**ASSIGNMENT**
Reproduce the listing that follows, unchanged and complete.

[Opening STORED DATA section]

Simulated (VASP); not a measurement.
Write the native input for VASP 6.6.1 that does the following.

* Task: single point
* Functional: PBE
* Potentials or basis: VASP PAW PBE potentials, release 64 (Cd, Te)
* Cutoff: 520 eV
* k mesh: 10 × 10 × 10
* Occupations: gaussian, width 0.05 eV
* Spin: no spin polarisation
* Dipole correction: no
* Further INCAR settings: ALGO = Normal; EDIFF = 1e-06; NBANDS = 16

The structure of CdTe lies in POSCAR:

[Closing STORED DATA section]

**EXERCISE RESULT**
Simulated (VASP); not a measurement.
Write the native input for VASP 6.6.1 that does the following.

* Task: single point
* Functional: PBE
* Potentials or basis: VASP PAW PBE potentials, release 64 (Cd, Te)
* Cutoff: 520 eV
* k mesh: 10 × 10 × 10
* Occupations: gaussian, width 0.05 eV
* Spin: no spin polarisation
* Dipole correction: no
* Further INCAR settings: ALGO = Normal; EDIFF = 1e-06; NBANDS = 16

The structure of CdTe lies in POSCAR:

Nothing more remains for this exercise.